--
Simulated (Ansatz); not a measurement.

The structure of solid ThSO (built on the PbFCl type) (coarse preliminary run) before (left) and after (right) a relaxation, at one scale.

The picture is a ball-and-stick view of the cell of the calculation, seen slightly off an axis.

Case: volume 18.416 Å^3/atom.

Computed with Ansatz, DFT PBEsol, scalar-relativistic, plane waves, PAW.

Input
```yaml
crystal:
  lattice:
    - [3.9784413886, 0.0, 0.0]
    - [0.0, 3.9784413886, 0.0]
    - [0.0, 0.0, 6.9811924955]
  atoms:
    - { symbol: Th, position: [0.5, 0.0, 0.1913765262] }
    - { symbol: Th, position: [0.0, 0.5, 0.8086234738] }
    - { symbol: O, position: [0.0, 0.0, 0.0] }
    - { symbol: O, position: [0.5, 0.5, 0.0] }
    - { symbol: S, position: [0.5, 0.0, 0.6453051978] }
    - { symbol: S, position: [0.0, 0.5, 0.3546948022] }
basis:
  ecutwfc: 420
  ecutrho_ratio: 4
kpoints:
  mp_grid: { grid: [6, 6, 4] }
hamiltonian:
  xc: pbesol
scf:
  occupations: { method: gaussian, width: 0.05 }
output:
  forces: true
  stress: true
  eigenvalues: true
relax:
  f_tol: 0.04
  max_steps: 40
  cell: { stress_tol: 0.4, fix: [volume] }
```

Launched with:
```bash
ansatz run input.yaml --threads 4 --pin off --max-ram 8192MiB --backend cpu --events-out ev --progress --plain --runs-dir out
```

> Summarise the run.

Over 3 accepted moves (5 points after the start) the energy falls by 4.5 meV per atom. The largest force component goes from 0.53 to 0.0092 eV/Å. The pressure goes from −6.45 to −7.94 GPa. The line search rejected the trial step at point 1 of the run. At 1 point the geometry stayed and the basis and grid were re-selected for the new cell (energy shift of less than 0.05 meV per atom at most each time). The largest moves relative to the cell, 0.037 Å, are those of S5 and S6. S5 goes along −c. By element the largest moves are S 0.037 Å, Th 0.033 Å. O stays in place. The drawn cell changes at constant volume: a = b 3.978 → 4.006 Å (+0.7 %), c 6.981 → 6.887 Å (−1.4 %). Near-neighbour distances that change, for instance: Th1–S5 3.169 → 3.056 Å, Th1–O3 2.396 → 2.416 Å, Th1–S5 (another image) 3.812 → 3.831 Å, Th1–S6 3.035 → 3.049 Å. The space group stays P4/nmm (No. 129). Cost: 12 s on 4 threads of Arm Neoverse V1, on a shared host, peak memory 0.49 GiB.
--

● Work task: Please reproduce exactly the lines in the listing above from the one containing "Case: volume 18.416 Å^3/atom." through the one containing "Summarise the run.", both included, and nothing more.

● Written response:
Case: volume 18.416 Å^3/atom.

Computed with Ansatz, DFT PBEsol, scalar-relativistic, plane waves, PAW.

Input
```yaml
crystal:
  lattice:
    - [3.9784413886, 0.0, 0.0]
    - [0.0, 3.9784413886, 0.0]
    - [0.0, 0.0, 6.9811924955]
  atoms:
    - { symbol: Th, position: [0.5, 0.0, 0.1913765262] }
    - { symbol: Th, position: [0.0, 0.5, 0.8086234738] }
    - { symbol: O, position: [0.0, 0.0, 0.0] }
    - { symbol: O, position: [0.5, 0.5, 0.0] }
    - { symbol: S, position: [0.5, 0.0, 0.6453051978] }
    - { symbol: S, position: [0.0, 0.5, 0.3546948022] }
basis:
  ecutwfc: 420
  ecutrho_ratio: 4
kpoints:
  mp_grid: { grid: [6, 6, 4] }
hamiltonian:
  xc: pbesol
scf:
  occupations: { method: gaussian, width: 0.05 }
output:
  forces: true
  stress: true
  eigenvalues: true
relax:
  f_tol: 0.04
  max_steps: 40
  cell: { stress_tol: 0.4, fix: [volume] }
```

Launched with:
```bash
ansatz run input.yaml --threads 4 --pin off --max-ram 8192MiB --backend cpu --events-out ev --progress --plain --runs-dir out
```

> Summarise the run.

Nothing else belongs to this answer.